▸ **DATA SECTION**
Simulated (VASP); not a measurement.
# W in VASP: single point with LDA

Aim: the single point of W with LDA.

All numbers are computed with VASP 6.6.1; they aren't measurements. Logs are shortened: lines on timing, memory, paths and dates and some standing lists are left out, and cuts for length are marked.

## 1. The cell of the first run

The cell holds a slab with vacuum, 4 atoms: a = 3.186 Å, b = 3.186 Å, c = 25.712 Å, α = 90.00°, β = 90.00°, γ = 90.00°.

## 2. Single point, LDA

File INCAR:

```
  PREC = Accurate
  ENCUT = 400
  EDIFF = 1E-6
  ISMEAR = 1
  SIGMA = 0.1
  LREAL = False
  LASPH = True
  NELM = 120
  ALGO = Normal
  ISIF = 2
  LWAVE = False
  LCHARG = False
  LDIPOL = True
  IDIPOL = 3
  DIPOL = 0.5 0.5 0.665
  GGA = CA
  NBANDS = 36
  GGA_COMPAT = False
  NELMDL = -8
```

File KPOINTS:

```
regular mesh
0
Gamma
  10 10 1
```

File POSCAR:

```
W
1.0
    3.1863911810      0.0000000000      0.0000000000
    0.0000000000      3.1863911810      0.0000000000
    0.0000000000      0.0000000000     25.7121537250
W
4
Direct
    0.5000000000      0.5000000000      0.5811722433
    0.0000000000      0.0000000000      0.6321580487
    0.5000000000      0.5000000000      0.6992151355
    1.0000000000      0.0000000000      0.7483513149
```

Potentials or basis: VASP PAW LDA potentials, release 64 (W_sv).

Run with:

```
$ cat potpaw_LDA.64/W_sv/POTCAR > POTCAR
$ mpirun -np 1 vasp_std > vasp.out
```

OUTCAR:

▸ **ASSIGNED TASK**
Each line from the top of the listing down to and including the one containing "Aim: the single point of W with LDA." should be transcribed exactly; nothing else is to be output.

▸ **RESPONSE BOX**
Simulated (VASP); not a measurement.
# W in VASP: single point with LDA

Aim: the single point of W with LDA.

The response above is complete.